*-*-*

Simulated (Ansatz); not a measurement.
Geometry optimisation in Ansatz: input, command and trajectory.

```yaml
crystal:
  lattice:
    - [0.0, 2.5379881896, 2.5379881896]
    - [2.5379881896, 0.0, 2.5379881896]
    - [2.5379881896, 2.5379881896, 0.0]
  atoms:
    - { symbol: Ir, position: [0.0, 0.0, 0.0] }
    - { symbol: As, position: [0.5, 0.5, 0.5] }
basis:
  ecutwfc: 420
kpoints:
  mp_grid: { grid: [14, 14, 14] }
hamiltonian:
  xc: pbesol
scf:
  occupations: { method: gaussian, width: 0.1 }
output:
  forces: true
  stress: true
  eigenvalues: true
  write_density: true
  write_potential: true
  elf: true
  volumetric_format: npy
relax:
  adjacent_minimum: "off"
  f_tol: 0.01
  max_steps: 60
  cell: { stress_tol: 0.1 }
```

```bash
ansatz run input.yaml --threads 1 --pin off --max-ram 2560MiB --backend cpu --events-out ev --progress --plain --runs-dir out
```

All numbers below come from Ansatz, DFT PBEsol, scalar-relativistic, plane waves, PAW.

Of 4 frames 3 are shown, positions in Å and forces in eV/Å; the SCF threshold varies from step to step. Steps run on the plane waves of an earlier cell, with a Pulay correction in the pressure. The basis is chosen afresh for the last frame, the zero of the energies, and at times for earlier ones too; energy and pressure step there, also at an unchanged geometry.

*-*-*

▸ WORK REQUEST: Reproduce verbatim only this range: the first line of the material through the line that contains "All numbers below", inclusive.

▸ TASK OUTPUT:
Simulated (Ansatz); not a measurement.
Geometry optimisation in Ansatz: input, command and trajectory.

```yaml
crystal:
  lattice:
    - [0.0, 2.5379881896, 2.5379881896]
    - [2.5379881896, 0.0, 2.5379881896]
    - [2.5379881896, 2.5379881896, 0.0]
  atoms:
    - { symbol: Ir, position: [0.0, 0.0, 0.0] }
    - { symbol: As, position: [0.5, 0.5, 0.5] }
basis:
  ecutwfc: 420
kpoints:
  mp_grid: { grid: [14, 14, 14] }
hamiltonian:
  xc: pbesol
scf:
  occupations: { method: gaussian, width: 0.1 }
output:
  forces: true
  stress: true
  eigenvalues: true
  write_density: true
  write_potential: true
  elf: true
  volumetric_format: npy
relax:
  adjacent_minimum: "off"
  f_tol: 0.01
  max_steps: 60
  cell: { stress_tol: 0.1 }
```

```bash
ansatz run input.yaml --threads 1 --pin off --max-ram 2560MiB --backend cpu --events-out ev --progress --plain --runs-dir out
```

All numbers below come from Ansatz, DFT PBEsol, scalar-relativistic, plane waves, PAW.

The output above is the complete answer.